DATASET CONTENT below:
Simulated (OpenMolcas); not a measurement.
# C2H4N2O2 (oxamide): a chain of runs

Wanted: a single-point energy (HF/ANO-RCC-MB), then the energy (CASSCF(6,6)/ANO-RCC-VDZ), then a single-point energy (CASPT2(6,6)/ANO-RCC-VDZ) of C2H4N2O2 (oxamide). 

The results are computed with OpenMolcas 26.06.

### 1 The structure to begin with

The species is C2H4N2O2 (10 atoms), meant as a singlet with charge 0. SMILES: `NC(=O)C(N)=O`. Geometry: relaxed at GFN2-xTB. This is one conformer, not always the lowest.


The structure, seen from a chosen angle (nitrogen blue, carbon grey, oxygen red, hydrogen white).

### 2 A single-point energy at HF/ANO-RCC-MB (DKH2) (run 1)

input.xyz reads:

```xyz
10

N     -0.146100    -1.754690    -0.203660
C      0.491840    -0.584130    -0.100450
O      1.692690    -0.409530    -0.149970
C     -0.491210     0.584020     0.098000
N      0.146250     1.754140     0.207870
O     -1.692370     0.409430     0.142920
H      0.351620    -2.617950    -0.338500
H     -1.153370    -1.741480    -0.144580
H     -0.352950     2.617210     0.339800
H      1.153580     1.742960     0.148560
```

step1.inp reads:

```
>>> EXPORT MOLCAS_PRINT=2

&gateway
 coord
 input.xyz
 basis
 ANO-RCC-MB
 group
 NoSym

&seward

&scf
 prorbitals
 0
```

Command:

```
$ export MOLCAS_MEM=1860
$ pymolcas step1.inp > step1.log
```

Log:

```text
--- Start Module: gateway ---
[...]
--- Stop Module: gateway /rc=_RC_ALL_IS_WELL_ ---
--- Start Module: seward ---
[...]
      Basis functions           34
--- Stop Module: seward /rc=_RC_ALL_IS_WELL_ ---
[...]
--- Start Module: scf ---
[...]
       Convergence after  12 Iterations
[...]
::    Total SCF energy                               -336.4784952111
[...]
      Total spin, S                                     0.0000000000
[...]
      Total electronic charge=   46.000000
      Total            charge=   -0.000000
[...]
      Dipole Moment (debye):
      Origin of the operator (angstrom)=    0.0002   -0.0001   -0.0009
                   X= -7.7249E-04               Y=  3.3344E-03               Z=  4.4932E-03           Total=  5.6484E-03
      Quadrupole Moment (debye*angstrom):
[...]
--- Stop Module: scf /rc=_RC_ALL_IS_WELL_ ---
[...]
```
End of DATASET CONTENT.

• **ACTIVITY**: Retype only this range exactly: the first line of the data through the line where "Wanted: a single-point" appears.

• **EXERCISE ANSWER**:
Simulated (OpenMolcas); not a measurement.
# C2H4N2O2 (oxamide): a chain of runs

Wanted: a single-point energy (HF/ANO-RCC-MB), then the energy (CASSCF(6,6)/ANO-RCC-VDZ), then a single-point energy (CASPT2(6,6)/ANO-RCC-VDZ) of C2H4N2O2 (oxamide). 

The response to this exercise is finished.